[DATA EXTRACT Boundary: Start]

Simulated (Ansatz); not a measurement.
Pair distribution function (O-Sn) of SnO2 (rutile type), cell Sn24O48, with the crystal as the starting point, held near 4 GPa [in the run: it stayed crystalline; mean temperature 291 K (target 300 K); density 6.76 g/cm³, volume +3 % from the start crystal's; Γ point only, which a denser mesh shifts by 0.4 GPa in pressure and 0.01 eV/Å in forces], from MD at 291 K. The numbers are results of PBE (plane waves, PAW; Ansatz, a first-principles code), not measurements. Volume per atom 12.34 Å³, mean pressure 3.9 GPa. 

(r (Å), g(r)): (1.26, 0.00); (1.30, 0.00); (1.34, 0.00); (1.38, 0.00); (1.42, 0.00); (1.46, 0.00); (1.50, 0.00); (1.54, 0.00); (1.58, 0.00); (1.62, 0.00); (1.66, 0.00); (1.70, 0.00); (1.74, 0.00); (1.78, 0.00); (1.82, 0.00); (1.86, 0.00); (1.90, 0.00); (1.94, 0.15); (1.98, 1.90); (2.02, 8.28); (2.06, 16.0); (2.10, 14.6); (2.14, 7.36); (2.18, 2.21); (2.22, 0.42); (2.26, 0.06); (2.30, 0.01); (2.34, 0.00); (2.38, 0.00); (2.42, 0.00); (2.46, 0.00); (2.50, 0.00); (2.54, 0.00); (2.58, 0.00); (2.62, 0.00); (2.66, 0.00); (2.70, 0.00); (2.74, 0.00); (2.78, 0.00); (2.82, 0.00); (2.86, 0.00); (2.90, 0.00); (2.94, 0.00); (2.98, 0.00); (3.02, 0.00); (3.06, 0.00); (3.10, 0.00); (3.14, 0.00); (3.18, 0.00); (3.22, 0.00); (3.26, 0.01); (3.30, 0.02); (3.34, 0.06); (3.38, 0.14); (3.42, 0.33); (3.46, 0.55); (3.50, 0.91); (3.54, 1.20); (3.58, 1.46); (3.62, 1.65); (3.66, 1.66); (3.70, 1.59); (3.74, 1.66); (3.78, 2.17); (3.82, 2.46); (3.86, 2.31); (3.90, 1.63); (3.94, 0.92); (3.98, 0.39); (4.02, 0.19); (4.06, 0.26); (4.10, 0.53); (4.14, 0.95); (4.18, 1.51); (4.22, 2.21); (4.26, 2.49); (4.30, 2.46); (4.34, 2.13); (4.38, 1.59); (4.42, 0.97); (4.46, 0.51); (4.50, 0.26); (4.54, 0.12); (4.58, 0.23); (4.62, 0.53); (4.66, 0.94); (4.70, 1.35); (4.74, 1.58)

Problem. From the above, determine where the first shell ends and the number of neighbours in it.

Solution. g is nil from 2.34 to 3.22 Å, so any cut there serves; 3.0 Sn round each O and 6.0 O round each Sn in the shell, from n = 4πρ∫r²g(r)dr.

[DATA EXTRACT Boundary: End]

BRIEF - Using the records above, restate word for word the lines from the one with "(r (Å), g(r)): (1.26, 0.00);" through the one with "Problem. From the", both included.

EXERCISE SOLUTION -
(r (Å), g(r)): (1.26, 0.00); (1.30, 0.00); (1.34, 0.00); (1.38, 0.00); (1.42, 0.00); (1.46, 0.00); (1.50, 0.00); (1.54, 0.00); (1.58, 0.00); (1.62, 0.00); (1.66, 0.00); (1.70, 0.00); (1.74, 0.00); (1.78, 0.00); (1.82, 0.00); (1.86, 0.00); (1.90, 0.00); (1.94, 0.15); (1.98, 1.90); (2.02, 8.28); (2.06, 16.0); (2.10, 14.6); (2.14, 7.36); (2.18, 2.21); (2.22, 0.42); (2.26, 0.06); (2.30, 0.01); (2.34, 0.00); (2.38, 0.00); (2.42, 0.00); (2.46, 0.00); (2.50, 0.00); (2.54, 0.00); (2.58, 0.00); (2.62, 0.00); (2.66, 0.00); (2.70, 0.00); (2.74, 0.00); (2.78, 0.00); (2.82, 0.00); (2.86, 0.00); (2.90, 0.00); (2.94, 0.00); (2.98, 0.00); (3.02, 0.00); (3.06, 0.00); (3.10, 0.00); (3.14, 0.00); (3.18, 0.00); (3.22, 0.00); (3.26, 0.01); (3.30, 0.02); (3.34, 0.06); (3.38, 0.14); (3.42, 0.33); (3.46, 0.55); (3.50, 0.91); (3.54, 1.20); (3.58, 1.46); (3.62, 1.65); (3.66, 1.66); (3.70, 1.59); (3.74, 1.66); (3.78, 2.17); (3.82, 2.46); (3.86, 2.31); (3.90, 1.63); (3.94, 0.92); (3.98, 0.39); (4.02, 0.19); (4.06, 0.26); (4.10, 0.53); (4.14, 0.95); (4.18, 1.51); (4.22, 2.21); (4.26, 2.49); (4.30, 2.46); (4.34, 2.13); (4.38, 1.59); (4.42, 0.97); (4.46, 0.51); (4.50, 0.26); (4.54, 0.12); (4.58, 0.23); (4.62, 0.53); (4.66, 0.94); (4.70, 1.35); (4.74, 1.58)

Problem. From the above, determine where the first shell ends and the number of neighbours in it.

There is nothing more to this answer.